*** Opening Dataset excerpts ***
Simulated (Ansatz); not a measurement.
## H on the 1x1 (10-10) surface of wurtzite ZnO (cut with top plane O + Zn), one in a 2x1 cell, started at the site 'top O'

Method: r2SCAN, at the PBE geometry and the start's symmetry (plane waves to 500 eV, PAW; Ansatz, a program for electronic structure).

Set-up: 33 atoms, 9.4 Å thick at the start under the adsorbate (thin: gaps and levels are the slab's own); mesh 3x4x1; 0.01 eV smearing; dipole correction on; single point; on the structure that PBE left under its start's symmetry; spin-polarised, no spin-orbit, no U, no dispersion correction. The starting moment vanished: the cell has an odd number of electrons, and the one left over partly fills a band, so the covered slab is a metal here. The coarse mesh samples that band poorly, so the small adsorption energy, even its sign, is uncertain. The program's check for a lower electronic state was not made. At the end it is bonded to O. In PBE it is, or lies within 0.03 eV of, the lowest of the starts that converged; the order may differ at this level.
*** Closing Dataset excerpts ***

● Exercise: Retype each record above so that every word stays exactly the same.

● Reply:
Simulated (Ansatz); not a measurement.
## H on the 1x1 (10-10) surface of wurtzite ZnO (cut with top plane O + Zn), one in a 2x1 cell, started at the site 'top O'

Method: r2SCAN, at the PBE geometry and the start's symmetry (plane waves to 500 eV, PAW; Ansatz, a program for electronic structure).

Set-up: 33 atoms, 9.4 Å thick at the start under the adsorbate (thin: gaps and levels are the slab's own); mesh 3x4x1; 0.01 eV smearing; dipole correction on; single point; on the structure that PBE left under its start's symmetry; spin-polarised, no spin-orbit, no U, no dispersion correction. The starting moment vanished: the cell has an odd number of electrons, and the one left over partly fills a band, so the covered slab is a metal here. The coarse mesh samples that band poorly, so the small adsorption energy, even its sign, is uncertain. The program's check for a lower electronic state was not made. At the end it is bonded to O. In PBE it is, or lies within 0.03 eV of, the lowest of the starts that converged; the order may differ at this level.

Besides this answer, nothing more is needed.